» **REQUIRED ACTION**: Please reproduce exactly the lines that begin the listing below, up to and including the line where "The structure of" occurs.

» **DATA RECORDS**:
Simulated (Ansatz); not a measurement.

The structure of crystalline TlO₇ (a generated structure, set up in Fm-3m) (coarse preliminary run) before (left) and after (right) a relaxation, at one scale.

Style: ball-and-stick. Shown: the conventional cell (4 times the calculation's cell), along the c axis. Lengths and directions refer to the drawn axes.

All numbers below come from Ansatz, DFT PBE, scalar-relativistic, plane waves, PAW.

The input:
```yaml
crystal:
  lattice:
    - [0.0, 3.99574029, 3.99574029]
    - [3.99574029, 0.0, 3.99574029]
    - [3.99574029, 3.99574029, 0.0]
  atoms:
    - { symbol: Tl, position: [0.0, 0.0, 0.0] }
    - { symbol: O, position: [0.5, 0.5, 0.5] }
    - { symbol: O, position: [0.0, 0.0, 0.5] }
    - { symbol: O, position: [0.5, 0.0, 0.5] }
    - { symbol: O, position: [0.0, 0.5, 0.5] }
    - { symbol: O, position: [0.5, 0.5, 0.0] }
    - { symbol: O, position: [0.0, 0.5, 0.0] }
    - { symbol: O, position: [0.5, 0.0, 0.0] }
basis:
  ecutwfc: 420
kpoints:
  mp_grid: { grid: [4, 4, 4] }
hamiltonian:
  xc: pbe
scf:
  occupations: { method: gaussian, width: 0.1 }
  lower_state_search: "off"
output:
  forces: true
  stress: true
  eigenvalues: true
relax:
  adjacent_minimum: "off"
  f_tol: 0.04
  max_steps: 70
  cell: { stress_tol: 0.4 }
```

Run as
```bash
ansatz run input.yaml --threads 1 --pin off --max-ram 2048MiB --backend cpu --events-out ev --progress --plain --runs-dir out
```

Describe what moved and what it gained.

» **TASK RESULT**:
Simulated (Ansatz); not a measurement.

The structure of crystalline TlO₇ (a generated structure, set up in Fm-3m) (coarse preliminary run) before (left) and after (right) a relaxation, at one scale.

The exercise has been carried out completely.